▶ **BRIEF**:
Nothing in the records may be dropped or altered when you repeat them.

+ + + + + + +
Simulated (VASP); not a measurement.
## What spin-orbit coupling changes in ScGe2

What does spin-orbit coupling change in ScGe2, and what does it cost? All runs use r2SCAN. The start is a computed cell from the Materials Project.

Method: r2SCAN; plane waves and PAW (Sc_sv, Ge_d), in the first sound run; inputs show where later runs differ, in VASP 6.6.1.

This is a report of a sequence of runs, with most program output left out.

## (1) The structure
+ + + + + + +

▶ **WRITTEN ANSWER**:
Simulated (VASP); not a measurement.
## What spin-orbit coupling changes in ScGe2

What does spin-orbit coupling change in ScGe2, and what does it cost? All runs use r2SCAN. The start is a computed cell from the Materials Project.

Method: r2SCAN; plane waves and PAW (Sc_sv, Ge_d), in the first sound run; inputs show where later runs differ, in VASP 6.6.1.

This is a report of a sequence of runs, with most program output left out.

## (1) The structure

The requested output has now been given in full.